_Assignment_. From the listing below, copy only the lines running from the line that contains "mesh, 479 bands**" to the line that contains "The sums over", both included.

_Given records_.
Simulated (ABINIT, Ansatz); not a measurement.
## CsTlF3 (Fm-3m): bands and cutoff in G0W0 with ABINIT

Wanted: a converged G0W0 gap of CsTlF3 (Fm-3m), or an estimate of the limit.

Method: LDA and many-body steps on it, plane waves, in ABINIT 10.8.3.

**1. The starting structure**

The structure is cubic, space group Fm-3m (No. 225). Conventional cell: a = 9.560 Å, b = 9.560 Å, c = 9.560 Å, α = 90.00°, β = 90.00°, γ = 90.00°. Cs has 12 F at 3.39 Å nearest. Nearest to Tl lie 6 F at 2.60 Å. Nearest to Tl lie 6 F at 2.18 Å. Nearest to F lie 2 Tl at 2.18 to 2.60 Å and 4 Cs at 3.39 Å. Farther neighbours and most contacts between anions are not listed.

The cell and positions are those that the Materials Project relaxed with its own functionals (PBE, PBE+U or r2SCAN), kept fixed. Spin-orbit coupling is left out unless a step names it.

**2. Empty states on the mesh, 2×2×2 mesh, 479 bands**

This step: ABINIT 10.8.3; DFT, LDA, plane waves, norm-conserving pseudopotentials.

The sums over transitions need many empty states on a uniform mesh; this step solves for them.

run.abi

_Written answer_.
**2. Empty states on the mesh, 2×2×2 mesh, 479 bands**

This step: ABINIT 10.8.3; DFT, LDA, plane waves, norm-conserving pseudopotentials.

The sums over transitions need many empty states on a uniform mesh; this step solves for them.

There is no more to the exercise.